* [STORED DATA]
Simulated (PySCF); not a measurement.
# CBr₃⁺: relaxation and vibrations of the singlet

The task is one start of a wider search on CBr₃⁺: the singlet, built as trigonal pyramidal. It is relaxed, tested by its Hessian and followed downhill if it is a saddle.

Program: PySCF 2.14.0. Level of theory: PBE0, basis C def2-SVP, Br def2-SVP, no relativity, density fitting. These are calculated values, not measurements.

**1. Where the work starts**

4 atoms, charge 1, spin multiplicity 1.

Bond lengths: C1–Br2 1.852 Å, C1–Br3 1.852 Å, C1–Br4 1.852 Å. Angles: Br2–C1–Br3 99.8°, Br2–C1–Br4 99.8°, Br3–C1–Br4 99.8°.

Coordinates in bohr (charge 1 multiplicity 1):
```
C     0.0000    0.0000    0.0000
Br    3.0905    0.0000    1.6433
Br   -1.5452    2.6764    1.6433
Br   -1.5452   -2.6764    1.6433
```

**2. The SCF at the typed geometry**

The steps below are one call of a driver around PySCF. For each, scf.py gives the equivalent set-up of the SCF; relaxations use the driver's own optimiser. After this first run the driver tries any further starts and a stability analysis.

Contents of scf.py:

* [ACTIVITY] Please transcribe the material above in full, keeping every character intact.

* [TASK SOLUTION]
Simulated (PySCF); not a measurement.
# CBr₃⁺: relaxation and vibrations of the singlet

The task is one start of a wider search on CBr₃⁺: the singlet, built as trigonal pyramidal. It is relaxed, tested by its Hessian and followed downhill if it is a saddle.

Program: PySCF 2.14.0. Level of theory: PBE0, basis C def2-SVP, Br def2-SVP, no relativity, density fitting. These are calculated values, not measurements.

**1. Where the work starts**

4 atoms, charge 1, spin multiplicity 1.

Bond lengths: C1–Br2 1.852 Å, C1–Br3 1.852 Å, C1–Br4 1.852 Å. Angles: Br2–C1–Br3 99.8°, Br2–C1–Br4 99.8°, Br3–C1–Br4 99.8°.

Coordinates in bohr (charge 1 multiplicity 1):
```
C     0.0000    0.0000    0.0000
Br    3.0905    0.0000    1.6433
Br   -1.5452    2.6764    1.6433
Br   -1.5452   -2.6764    1.6433
```

**2. The SCF at the typed geometry**

The steps below are one call of a driver around PySCF. For each, scf.py gives the equivalent set-up of the SCF; relaxations use the driver's own optimiser. After this first run the driver tries any further starts and a stability analysis.

Contents of scf.py:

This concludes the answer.